** Opening Source information block **

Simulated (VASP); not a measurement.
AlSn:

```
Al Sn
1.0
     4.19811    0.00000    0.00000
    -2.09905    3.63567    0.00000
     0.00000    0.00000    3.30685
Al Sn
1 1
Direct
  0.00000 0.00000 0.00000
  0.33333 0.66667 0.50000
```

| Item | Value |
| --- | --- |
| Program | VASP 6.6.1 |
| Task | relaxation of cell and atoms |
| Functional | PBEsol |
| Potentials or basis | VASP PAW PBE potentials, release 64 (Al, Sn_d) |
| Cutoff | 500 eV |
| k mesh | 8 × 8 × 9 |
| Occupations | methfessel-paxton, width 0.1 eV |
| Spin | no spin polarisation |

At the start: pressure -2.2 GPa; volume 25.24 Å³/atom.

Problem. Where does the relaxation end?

** Closing Source information block **

> **Task item**: The records above are to be repeated exactly, in their entirety.

> **Your response**:
Simulated (VASP); not a measurement.
AlSn:

```
Al Sn
1.0
     4.19811    0.00000    0.00000
    -2.09905    3.63567    0.00000
     0.00000    0.00000    3.30685
Al Sn
1 1
Direct
  0.00000 0.00000 0.00000
  0.33333 0.66667 0.50000
```

| Item | Value |
| --- | --- |
| Program | VASP 6.6.1 |
| Task | relaxation of cell and atoms |
| Functional | PBEsol |
| Potentials or basis | VASP PAW PBE potentials, release 64 (Al, Sn_d) |
| Cutoff | 500 eV |
| k mesh | 8 × 8 × 9 |
| Occupations | methfessel-paxton, width 0.1 eV |
| Spin | no spin polarisation |

At the start: pressure -2.2 GPa; volume 25.24 Å³/atom.

Problem. Where does the relaxation end?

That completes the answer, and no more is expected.